--- --- ---
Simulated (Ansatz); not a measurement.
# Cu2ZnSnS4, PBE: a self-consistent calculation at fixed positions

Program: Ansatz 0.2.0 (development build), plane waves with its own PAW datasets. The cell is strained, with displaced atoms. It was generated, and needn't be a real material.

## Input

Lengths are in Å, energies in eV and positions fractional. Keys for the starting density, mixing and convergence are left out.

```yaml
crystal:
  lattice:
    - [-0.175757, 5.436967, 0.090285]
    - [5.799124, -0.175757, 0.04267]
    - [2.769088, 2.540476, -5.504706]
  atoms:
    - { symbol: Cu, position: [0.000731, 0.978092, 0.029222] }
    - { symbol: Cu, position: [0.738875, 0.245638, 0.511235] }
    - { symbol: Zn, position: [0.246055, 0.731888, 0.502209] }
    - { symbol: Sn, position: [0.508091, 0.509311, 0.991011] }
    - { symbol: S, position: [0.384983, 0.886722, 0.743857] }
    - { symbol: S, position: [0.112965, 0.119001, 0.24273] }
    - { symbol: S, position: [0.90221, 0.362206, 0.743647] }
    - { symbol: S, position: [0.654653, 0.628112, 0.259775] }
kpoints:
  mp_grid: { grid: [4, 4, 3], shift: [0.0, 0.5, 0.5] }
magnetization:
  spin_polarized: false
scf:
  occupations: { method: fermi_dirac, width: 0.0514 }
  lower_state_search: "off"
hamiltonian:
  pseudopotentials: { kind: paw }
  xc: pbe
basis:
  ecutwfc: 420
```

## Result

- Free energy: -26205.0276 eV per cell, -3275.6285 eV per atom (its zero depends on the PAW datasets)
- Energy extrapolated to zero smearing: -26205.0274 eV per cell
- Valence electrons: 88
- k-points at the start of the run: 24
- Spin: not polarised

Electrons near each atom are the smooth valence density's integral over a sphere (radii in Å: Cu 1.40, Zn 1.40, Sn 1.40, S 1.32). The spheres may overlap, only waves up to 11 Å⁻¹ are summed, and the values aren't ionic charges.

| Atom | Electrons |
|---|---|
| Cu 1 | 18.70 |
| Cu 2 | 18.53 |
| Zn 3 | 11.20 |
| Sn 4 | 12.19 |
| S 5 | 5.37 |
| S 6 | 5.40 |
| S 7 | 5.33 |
--- --- ---

• _Brief_
Only the lines from the top of the data through the line that contains "- Free energy: -26205.0276" should be quoted, exactly as they stand.

• _Exercise solution_
Simulated (Ansatz); not a measurement.
# Cu2ZnSnS4, PBE: a self-consistent calculation at fixed positions

Program: Ansatz 0.2.0 (development build), plane waves with its own PAW datasets. The cell is strained, with displaced atoms. It was generated, and needn't be a real material.

## Input

Lengths are in Å, energies in eV and positions fractional. Keys for the starting density, mixing and convergence are left out.

```yaml
crystal:
  lattice:
    - [-0.175757, 5.436967, 0.090285]
    - [5.799124, -0.175757, 0.04267]
    - [2.769088, 2.540476, -5.504706]
  atoms:
    - { symbol: Cu, position: [0.000731, 0.978092, 0.029222] }
    - { symbol: Cu, position: [0.738875, 0.245638, 0.511235] }
    - { symbol: Zn, position: [0.246055, 0.731888, 0.502209] }
    - { symbol: Sn, position: [0.508091, 0.509311, 0.991011] }
    - { symbol: S, position: [0.384983, 0.886722, 0.743857] }
    - { symbol: S, position: [0.112965, 0.119001, 0.24273] }
    - { symbol: S, position: [0.90221, 0.362206, 0.743647] }
    - { symbol: S, position: [0.654653, 0.628112, 0.259775] }
kpoints:
  mp_grid: { grid: [4, 4, 3], shift: [0.0, 0.5, 0.5] }
magnetization:
  spin_polarized: false
scf:
  occupations: { method: fermi_dirac, width: 0.0514 }
  lower_state_search: "off"
hamiltonian:
  pseudopotentials: { kind: paw }
  xc: pbe
basis:
  ecutwfc: 420
```

## Result

- Free energy: -26205.0276 eV per cell, -3275.6285 eV per atom (its zero depends on the PAW datasets)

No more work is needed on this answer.